:: BRIEF ::
Each record below must be returned exactly, with no line left out.

:: SUPPLIED DATA ::
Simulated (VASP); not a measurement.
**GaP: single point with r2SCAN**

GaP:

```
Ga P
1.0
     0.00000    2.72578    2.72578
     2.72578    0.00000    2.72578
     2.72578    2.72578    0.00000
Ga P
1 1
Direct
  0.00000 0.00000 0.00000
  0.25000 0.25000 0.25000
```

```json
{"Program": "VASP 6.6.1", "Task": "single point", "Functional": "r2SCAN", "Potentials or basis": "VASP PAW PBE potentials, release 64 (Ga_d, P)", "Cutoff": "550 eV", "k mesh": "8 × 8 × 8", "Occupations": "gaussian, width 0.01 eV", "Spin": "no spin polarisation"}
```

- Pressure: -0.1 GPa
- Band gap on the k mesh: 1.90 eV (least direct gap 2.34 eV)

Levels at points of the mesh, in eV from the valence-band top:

:: PROBLEM SOLUTION ::
Simulated (VASP); not a measurement.
**GaP: single point with r2SCAN**

GaP:

```
Ga P
1.0
     0.00000    2.72578    2.72578
     2.72578    0.00000    2.72578
     2.72578    2.72578    0.00000
Ga P
1 1
Direct
  0.00000 0.00000 0.00000
  0.25000 0.25000 0.25000
```

```json
{"Program": "VASP 6.6.1", "Task": "single point", "Functional": "r2SCAN", "Potentials or basis": "VASP PAW PBE potentials, release 64 (Ga_d, P)", "Cutoff": "550 eV", "k mesh": "8 × 8 × 8", "Occupations": "gaussian, width 0.01 eV", "Spin": "no spin polarisation"}
```

- Pressure: -0.1 GPa
- Band gap on the k mesh: 1.90 eV (least direct gap 2.34 eV)

Levels at points of the mesh, in eV from the valence-band top:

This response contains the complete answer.